**TASK ITEM:** Take the records below and print them verbatim up to and including the line that carries "(temperature = 700 K).".

────────────────
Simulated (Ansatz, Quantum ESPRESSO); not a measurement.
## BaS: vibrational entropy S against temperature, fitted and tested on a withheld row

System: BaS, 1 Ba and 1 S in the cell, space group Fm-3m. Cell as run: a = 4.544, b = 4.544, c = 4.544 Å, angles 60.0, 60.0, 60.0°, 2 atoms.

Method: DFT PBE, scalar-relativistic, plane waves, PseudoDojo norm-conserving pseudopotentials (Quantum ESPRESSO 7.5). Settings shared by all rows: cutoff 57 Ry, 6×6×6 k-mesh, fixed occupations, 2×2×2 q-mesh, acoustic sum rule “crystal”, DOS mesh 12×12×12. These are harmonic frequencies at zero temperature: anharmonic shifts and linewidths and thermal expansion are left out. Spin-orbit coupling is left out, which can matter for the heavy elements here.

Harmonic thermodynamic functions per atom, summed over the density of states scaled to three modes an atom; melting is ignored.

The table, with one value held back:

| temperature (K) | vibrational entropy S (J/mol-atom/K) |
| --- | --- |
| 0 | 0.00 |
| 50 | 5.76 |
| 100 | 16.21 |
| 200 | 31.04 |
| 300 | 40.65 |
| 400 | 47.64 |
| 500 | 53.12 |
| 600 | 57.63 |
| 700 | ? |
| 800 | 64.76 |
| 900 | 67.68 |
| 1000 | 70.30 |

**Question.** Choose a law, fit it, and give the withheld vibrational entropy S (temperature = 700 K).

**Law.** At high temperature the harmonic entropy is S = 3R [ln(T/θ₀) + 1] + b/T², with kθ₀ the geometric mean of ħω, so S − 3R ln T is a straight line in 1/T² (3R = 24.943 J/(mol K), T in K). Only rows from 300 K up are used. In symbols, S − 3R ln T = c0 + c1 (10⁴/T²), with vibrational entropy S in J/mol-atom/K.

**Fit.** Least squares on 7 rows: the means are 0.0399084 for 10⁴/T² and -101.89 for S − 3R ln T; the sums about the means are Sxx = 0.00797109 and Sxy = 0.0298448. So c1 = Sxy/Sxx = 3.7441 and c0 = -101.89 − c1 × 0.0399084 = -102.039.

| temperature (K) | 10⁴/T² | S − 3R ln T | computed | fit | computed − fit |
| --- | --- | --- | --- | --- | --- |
────────────────

**WORKED SOLUTION:**
Simulated (Ansatz, Quantum ESPRESSO); not a measurement.
## BaS: vibrational entropy S against temperature, fitted and tested on a withheld row

System: BaS, 1 Ba and 1 S in the cell, space group Fm-3m. Cell as run: a = 4.544, b = 4.544, c = 4.544 Å, angles 60.0, 60.0, 60.0°, 2 atoms.

Method: DFT PBE, scalar-relativistic, plane waves, PseudoDojo norm-conserving pseudopotentials (Quantum ESPRESSO 7.5). Settings shared by all rows: cutoff 57 Ry, 6×6×6 k-mesh, fixed occupations, 2×2×2 q-mesh, acoustic sum rule “crystal”, DOS mesh 12×12×12. These are harmonic frequencies at zero temperature: anharmonic shifts and linewidths and thermal expansion are left out. Spin-orbit coupling is left out, which can matter for the heavy elements here.

Harmonic thermodynamic functions per atom, summed over the density of states scaled to three modes an atom; melting is ignored.

The table, with one value held back:

| temperature (K) | vibrational entropy S (J/mol-atom/K) |
| --- | --- |
| 0 | 0.00 |
| 50 | 5.76 |
| 100 | 16.21 |
| 200 | 31.04 |
| 300 | 40.65 |
| 400 | 47.64 |
| 500 | 53.12 |
| 600 | 57.63 |
| 700 | ? |
| 800 | 64.76 |
| 900 | 67.68 |
| 1000 | 70.30 |

**Question.** Choose a law, fit it, and give the withheld vibrational entropy S (temperature = 700 K).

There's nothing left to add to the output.